Work instruction -> Repeat all entries below exactly as shown.

Recorded data ->
┏━━
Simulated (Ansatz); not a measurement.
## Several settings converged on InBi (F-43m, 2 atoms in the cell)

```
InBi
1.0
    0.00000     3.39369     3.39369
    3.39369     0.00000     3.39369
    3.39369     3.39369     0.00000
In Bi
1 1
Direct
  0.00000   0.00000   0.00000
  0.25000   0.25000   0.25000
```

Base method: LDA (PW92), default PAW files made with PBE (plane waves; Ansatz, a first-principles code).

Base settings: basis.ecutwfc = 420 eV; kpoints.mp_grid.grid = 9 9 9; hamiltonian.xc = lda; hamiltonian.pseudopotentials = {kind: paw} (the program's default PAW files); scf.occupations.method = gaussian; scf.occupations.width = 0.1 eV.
┗━━

Task output ->
Simulated (Ansatz); not a measurement.
## Several settings converged on InBi (F-43m, 2 atoms in the cell)

```
InBi
1.0
    0.00000     3.39369     3.39369
    3.39369     0.00000     3.39369
    3.39369     3.39369     0.00000
In Bi
1 1
Direct
  0.00000   0.00000   0.00000
  0.25000   0.25000   0.25000
```

Base method: LDA (PW92), default PAW files made with PBE (plane waves; Ansatz, a first-principles code).

Base settings: basis.ecutwfc = 420 eV; kpoints.mp_grid.grid = 9 9 9; hamiltonian.xc = lda; hamiltonian.pseudopotentials = {kind: paw} (the program's default PAW files); scf.occupations.method = gaussian; scf.occupations.width = 0.1 eV.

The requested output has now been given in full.